--- Action item ---
Your output should be the whole listing, identical to the original.

--- Recorded data ---

·····

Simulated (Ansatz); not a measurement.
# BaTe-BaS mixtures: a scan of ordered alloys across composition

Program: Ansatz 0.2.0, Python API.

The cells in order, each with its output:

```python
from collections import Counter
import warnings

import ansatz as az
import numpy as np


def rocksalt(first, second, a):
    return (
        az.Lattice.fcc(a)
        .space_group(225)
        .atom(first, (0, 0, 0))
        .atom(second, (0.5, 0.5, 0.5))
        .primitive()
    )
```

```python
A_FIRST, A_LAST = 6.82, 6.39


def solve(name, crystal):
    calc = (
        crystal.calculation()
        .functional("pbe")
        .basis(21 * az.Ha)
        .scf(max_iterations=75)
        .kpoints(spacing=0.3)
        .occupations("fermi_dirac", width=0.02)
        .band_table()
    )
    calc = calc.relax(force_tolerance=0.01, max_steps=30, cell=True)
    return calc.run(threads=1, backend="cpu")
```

·····

--- Written response ---
Simulated (Ansatz); not a measurement.
# BaTe-BaS mixtures: a scan of ordered alloys across composition

Program: Ansatz 0.2.0, Python API.

The cells in order, each with its output:

```python
from collections import Counter
import warnings

import ansatz as az
import numpy as np


def rocksalt(first, second, a):
    return (
        az.Lattice.fcc(a)
        .space_group(225)
        .atom(first, (0, 0, 0))
        .atom(second, (0.5, 0.5, 0.5))
        .primitive()
    )
```

```python
A_FIRST, A_LAST = 6.82, 6.39


def solve(name, crystal):
    calc = (
        crystal.calculation()
        .functional("pbe")
        .basis(21 * az.Ha)
        .scf(max_iterations=75)
        .kpoints(spacing=0.3)
        .occupations("fermi_dirac", width=0.02)
        .band_table()
    )
    calc = calc.relax(force_tolerance=0.01, max_steps=30, cell=True)
    return calc.run(threads=1, backend="cpu")
```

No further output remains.